Exercise = Set the data down again so that every line matches exactly.

_ _ _ _

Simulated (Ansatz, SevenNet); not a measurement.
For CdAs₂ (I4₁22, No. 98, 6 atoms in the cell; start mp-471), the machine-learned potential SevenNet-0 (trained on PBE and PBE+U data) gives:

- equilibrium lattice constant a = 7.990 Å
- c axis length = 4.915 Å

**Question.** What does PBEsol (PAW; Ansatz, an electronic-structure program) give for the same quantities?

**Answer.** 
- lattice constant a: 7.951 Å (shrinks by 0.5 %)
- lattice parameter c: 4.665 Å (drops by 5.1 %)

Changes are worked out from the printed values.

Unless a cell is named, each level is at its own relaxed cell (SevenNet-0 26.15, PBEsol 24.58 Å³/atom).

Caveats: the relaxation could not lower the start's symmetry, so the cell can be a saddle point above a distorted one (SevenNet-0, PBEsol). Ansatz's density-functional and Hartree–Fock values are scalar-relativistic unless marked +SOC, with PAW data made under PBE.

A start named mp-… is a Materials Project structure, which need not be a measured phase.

_ _ _ _

Answer section =
Simulated (Ansatz, SevenNet); not a measurement.
For CdAs₂ (I4₁22, No. 98, 6 atoms in the cell; start mp-471), the machine-learned potential SevenNet-0 (trained on PBE and PBE+U data) gives:

- equilibrium lattice constant a = 7.990 Å
- c axis length = 4.915 Å

**Question.** What does PBEsol (PAW; Ansatz, an electronic-structure program) give for the same quantities?

**Answer.** 
- lattice constant a: 7.951 Å (shrinks by 0.5 %)
- lattice parameter c: 4.665 Å (drops by 5.1 %)

Changes are worked out from the printed values.

Unless a cell is named, each level is at its own relaxed cell (SevenNet-0 26.15, PBEsol 24.58 Å³/atom).

Caveats: the relaxation could not lower the start's symmetry, so the cell can be a saddle point above a distorted one (SevenNet-0, PBEsol). Ansatz's density-functional and Hartree–Fock values are scalar-relativistic unless marked +SOC, with PAW data made under PBE.

A start named mp-… is a Materials Project structure, which need not be a measured phase.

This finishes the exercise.